▶ [Source information]:
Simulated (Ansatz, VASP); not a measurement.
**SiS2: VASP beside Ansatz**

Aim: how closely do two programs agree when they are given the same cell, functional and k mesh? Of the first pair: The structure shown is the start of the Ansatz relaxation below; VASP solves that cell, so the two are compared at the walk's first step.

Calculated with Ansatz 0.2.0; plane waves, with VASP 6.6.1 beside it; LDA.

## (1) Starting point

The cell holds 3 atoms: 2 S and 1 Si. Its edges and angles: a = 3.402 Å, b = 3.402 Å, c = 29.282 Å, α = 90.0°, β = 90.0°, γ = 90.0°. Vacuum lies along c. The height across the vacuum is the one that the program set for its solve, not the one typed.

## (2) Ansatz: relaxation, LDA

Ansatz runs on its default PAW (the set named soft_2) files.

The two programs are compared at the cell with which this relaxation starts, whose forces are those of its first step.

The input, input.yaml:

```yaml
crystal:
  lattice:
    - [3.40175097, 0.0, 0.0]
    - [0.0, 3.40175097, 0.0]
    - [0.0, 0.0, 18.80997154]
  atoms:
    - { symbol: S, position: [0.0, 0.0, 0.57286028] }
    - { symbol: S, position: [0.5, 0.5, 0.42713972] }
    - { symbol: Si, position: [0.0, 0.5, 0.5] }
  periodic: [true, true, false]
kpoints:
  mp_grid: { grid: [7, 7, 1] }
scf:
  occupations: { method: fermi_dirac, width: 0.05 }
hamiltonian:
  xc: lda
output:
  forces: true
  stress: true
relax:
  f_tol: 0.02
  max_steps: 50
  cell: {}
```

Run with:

▶ [Assignment]:
Return the listing above in its exact form.

▶ [Written response]:
Simulated (Ansatz, VASP); not a measurement.
**SiS2: VASP beside Ansatz**

Aim: how closely do two programs agree when they are given the same cell, functional and k mesh? Of the first pair: The structure shown is the start of the Ansatz relaxation below; VASP solves that cell, so the two are compared at the walk's first step.

Calculated with Ansatz 0.2.0; plane waves, with VASP 6.6.1 beside it; LDA.

## (1) Starting point

The cell holds 3 atoms: 2 S and 1 Si. Its edges and angles: a = 3.402 Å, b = 3.402 Å, c = 29.282 Å, α = 90.0°, β = 90.0°, γ = 90.0°. Vacuum lies along c. The height across the vacuum is the one that the program set for its solve, not the one typed.

## (2) Ansatz: relaxation, LDA

Ansatz runs on its default PAW (the set named soft_2) files.

The two programs are compared at the cell with which this relaxation starts, whose forces are those of its first step.

The input, input.yaml:

```yaml
crystal:
  lattice:
    - [3.40175097, 0.0, 0.0]
    - [0.0, 3.40175097, 0.0]
    - [0.0, 0.0, 18.80997154]
  atoms:
    - { symbol: S, position: [0.0, 0.0, 0.57286028] }
    - { symbol: S, position: [0.5, 0.5, 0.42713972] }
    - { symbol: Si, position: [0.0, 0.5, 0.5] }
  periodic: [true, true, false]
kpoints:
  mp_grid: { grid: [7, 7, 1] }
scf:
  occupations: { method: fermi_dirac, width: 0.05 }
hamiltonian:
  xc: lda
output:
  forces: true
  stress: true
relax:
  f_tol: 0.02
  max_steps: 50
  cell: {}
```

Run with:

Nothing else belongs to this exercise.